### Material provided
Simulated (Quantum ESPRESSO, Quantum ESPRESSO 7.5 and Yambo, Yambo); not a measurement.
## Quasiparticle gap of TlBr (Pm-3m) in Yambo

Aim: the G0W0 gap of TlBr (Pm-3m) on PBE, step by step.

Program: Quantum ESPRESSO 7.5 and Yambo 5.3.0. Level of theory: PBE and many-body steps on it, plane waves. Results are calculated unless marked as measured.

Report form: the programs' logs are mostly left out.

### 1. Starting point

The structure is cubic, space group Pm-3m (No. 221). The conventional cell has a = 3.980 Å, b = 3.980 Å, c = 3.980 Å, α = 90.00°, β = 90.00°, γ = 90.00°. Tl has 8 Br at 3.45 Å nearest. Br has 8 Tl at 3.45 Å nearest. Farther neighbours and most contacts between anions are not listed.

### Activity
Write down again the exact lines running from the beginning of the data to the line containing "### 1. Starting point", with both ends included.

### Your response
Simulated (Quantum ESPRESSO, Quantum ESPRESSO 7.5 and Yambo, Yambo); not a measurement.
## Quasiparticle gap of TlBr (Pm-3m) in Yambo

Aim: the G0W0 gap of TlBr (Pm-3m) on PBE, step by step.

Program: Quantum ESPRESSO 7.5 and Yambo 5.3.0. Level of theory: PBE and many-body steps on it, plane waves. Results are calculated unless marked as measured.

Report form: the programs' logs are mostly left out.

### 1. Starting point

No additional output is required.